[EXTRACTED RECORDS Boundary: Start]
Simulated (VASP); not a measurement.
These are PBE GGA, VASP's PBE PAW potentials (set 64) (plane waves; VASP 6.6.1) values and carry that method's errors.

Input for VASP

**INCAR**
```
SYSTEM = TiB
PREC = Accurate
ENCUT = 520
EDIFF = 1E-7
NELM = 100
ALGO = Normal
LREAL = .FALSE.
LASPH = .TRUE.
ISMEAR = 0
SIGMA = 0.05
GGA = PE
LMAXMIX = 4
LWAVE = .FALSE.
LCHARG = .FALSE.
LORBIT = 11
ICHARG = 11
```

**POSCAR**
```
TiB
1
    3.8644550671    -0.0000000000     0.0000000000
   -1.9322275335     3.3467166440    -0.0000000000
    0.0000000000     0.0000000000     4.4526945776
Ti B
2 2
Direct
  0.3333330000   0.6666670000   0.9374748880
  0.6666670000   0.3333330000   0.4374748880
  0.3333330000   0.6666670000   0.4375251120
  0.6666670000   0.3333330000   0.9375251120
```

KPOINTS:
[EXTRACTED RECORDS Boundary: End]

**TASK ITEM:** The entries must all be transcribed exactly.

**SOLUTION:**
Simulated (VASP); not a measurement.
These are PBE GGA, VASP's PBE PAW potentials (set 64) (plane waves; VASP 6.6.1) values and carry that method's errors.

Input for VASP

**INCAR**
```
SYSTEM = TiB
PREC = Accurate
ENCUT = 520
EDIFF = 1E-7
NELM = 100
ALGO = Normal
LREAL = .FALSE.
LASPH = .TRUE.
ISMEAR = 0
SIGMA = 0.05
GGA = PE
LMAXMIX = 4
LWAVE = .FALSE.
LCHARG = .FALSE.
LORBIT = 11
ICHARG = 11
```

**POSCAR**
```
TiB
1
    3.8644550671    -0.0000000000     0.0000000000
   -1.9322275335     3.3467166440    -0.0000000000
    0.0000000000     0.0000000000     4.4526945776
Ti B
2 2
Direct
  0.3333330000   0.6666670000   0.9374748880
  0.6666670000   0.3333330000   0.4374748880
  0.3333330000   0.6666670000   0.4375251120
  0.6666670000   0.3333330000   0.9375251120
```

KPOINTS:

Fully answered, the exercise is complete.